(Beginning of Input data)
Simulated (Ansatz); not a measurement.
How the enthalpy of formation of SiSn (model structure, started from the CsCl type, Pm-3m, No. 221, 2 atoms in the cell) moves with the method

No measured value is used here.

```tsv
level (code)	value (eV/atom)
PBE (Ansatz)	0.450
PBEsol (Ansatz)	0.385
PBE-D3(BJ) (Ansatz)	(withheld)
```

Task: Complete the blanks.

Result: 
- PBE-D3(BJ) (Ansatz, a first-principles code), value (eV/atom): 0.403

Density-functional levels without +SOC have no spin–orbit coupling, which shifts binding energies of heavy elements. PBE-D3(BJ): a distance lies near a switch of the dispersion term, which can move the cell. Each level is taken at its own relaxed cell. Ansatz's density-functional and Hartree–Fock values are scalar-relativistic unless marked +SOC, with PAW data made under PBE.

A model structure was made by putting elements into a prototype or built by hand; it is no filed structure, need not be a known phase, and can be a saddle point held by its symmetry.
(End of Input data)

Take the entries above and set them all down again exactly as they read.

Exercise output
Simulated (Ansatz); not a measurement.
How the enthalpy of formation of SiSn (model structure, started from the CsCl type, Pm-3m, No. 221, 2 atoms in the cell) moves with the method

No measured value is used here.

```tsv
level (code)	value (eV/atom)
PBE (Ansatz)	0.450
PBEsol (Ansatz)	0.385
PBE-D3(BJ) (Ansatz)	(withheld)
```

Task: Complete the blanks.

Result: 
- PBE-D3(BJ) (Ansatz, a first-principles code), value (eV/atom): 0.403

Density-functional levels without +SOC have no spin–orbit coupling, which shifts binding energies of heavy elements. PBE-D3(BJ): a distance lies near a switch of the dispersion term, which can move the cell. Each level is taken at its own relaxed cell. Ansatz's density-functional and Hartree–Fock values are scalar-relativistic unless marked +SOC, with PAW data made under PBE.

A model structure was made by putting elements into a prototype or built by hand; it is no filed structure, need not be a known phase, and can be a saddle point held by its symmetry.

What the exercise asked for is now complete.